▶ _Data shown_
◇ ◇ ◇ ◇ ◇ ◇ ◇
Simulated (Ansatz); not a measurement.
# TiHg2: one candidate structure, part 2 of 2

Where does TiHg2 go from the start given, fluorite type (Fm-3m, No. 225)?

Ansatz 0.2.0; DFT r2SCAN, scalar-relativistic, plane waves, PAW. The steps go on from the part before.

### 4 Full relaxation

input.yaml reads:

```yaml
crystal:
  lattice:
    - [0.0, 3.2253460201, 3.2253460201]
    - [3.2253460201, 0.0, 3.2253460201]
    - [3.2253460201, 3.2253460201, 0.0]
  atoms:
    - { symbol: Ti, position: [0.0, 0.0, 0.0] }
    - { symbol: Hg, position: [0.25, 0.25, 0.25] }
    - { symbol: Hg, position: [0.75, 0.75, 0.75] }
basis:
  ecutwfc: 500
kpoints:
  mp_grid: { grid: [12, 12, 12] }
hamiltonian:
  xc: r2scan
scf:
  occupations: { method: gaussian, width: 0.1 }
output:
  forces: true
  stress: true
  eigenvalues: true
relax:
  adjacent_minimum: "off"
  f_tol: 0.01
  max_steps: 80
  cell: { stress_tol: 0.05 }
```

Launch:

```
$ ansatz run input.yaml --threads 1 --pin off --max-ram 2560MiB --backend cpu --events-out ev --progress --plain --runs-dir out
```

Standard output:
◇ ◇ ◇ ◇ ◇ ◇ ◇

▶ _Required action_
Beginning with the line that has "# TiHg2: one candidate structure, part 2 of 2" and ending with the line that has "### 4 Full relaxation", set down the lines above exactly and include no others.

▶ _Task response_
# TiHg2: one candidate structure, part 2 of 2

Where does TiHg2 go from the start given, fluorite type (Fm-3m, No. 225)?

Ansatz 0.2.0; DFT r2SCAN, scalar-relativistic, plane waves, PAW. The steps go on from the part before.

### 4 Full relaxation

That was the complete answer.